------------------------------------------------------------------------

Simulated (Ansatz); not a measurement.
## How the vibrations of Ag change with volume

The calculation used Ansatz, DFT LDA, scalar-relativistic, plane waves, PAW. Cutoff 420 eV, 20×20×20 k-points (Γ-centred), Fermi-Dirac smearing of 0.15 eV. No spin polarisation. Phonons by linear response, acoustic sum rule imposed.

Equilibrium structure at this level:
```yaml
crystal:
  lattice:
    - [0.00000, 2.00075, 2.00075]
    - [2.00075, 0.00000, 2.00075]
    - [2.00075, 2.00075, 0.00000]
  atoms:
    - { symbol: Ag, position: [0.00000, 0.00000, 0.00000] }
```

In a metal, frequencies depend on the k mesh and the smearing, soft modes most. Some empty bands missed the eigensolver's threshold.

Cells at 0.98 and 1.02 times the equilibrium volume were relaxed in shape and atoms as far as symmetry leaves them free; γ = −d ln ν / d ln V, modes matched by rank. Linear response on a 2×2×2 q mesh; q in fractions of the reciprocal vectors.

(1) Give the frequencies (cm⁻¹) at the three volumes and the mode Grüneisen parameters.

------------------------------------------------------------------------

#### [ASSIGNED TASK]
If a line comes after the one containing "Cells at 0.98", leave it out; set down every line of the data before it, and that line itself, exactly.

#### [TASK RESPONSE]
Simulated (Ansatz); not a measurement.
## How the vibrations of Ag change with volume

The calculation used Ansatz, DFT LDA, scalar-relativistic, plane waves, PAW. Cutoff 420 eV, 20×20×20 k-points (Γ-centred), Fermi-Dirac smearing of 0.15 eV. No spin polarisation. Phonons by linear response, acoustic sum rule imposed.

Equilibrium structure at this level:
```yaml
crystal:
  lattice:
    - [0.00000, 2.00075, 2.00075]
    - [2.00075, 0.00000, 2.00075]
    - [2.00075, 2.00075, 0.00000]
  atoms:
    - { symbol: Ag, position: [0.00000, 0.00000, 0.00000] }
```

In a metal, frequencies depend on the k mesh and the smearing, soft modes most. Some empty bands missed the eigensolver's threshold.

Cells at 0.98 and 1.02 times the equilibrium volume were relaxed in shape and atoms as far as symmetry leaves them free; γ = −d ln ν / d ln V, modes matched by rank. Linear response on a 2×2×2 q mesh; q in fractions of the reciprocal vectors.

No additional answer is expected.